RECORDED INFORMATION
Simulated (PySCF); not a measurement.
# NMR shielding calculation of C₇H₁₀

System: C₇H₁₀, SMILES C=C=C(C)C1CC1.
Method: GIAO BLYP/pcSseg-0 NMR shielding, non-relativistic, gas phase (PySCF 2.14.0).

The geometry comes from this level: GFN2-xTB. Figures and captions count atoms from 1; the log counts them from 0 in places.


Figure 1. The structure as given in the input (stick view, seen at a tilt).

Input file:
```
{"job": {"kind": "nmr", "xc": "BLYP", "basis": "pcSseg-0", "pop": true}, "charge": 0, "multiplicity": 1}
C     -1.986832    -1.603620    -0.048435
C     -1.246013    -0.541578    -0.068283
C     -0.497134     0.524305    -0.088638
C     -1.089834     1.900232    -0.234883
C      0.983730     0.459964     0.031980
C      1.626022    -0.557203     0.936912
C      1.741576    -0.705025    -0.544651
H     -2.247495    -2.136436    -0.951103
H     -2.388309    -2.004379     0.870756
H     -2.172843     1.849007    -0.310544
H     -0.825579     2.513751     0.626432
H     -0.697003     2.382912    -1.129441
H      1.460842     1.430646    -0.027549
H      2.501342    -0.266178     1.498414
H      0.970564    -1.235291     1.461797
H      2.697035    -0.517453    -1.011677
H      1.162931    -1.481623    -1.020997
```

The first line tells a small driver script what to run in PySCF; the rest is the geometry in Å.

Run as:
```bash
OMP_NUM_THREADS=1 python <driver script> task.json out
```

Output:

WORK ORDER
The required output is every line above from the one with "Method: GIAO BLYP/pcSseg-0" down to the one with "The geometry comes", restated word for word, ends included.

YOUR RESPONSE
Method: GIAO BLYP/pcSseg-0 NMR shielding, non-relativistic, gas phase (PySCF 2.14.0).

The geometry comes from this level: GFN2-xTB. Figures and captions count atoms from 1; the log counts them from 0 in places.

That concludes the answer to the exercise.